━━━━━ Source material
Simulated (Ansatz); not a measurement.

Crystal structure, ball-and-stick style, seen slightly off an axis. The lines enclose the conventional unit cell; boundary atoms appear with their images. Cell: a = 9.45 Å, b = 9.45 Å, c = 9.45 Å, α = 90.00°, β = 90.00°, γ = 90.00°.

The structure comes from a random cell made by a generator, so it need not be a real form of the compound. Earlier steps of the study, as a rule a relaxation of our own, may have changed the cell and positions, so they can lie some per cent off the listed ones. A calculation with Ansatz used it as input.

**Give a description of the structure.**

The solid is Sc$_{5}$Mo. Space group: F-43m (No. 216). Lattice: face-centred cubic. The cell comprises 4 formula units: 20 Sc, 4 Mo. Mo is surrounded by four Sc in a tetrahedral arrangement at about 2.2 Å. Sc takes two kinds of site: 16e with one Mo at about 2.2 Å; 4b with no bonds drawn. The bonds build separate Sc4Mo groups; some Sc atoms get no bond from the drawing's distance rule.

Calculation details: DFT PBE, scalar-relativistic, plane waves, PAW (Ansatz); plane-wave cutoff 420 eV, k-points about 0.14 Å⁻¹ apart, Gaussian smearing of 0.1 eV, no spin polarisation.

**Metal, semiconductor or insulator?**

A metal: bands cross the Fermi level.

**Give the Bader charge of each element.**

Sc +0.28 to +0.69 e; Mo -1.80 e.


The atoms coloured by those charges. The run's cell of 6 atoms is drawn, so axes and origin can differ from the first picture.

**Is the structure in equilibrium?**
━━━━━━━━━━

### Work instruction
Emit an exact copy of the lines spanning the start of the records to the line containing "Crystal structure, ball-and-stick", inclusive, and no other output.

### Written response
Simulated (Ansatz); not a measurement.

Crystal structure, ball-and-stick style, seen slightly off an axis. The lines enclose the conventional unit cell; boundary atoms appear with their images. Cell: a = 9.45 Å, b = 9.45 Å, c = 9.45 Å, α = 90.00°, β = 90.00°, γ = 90.00°.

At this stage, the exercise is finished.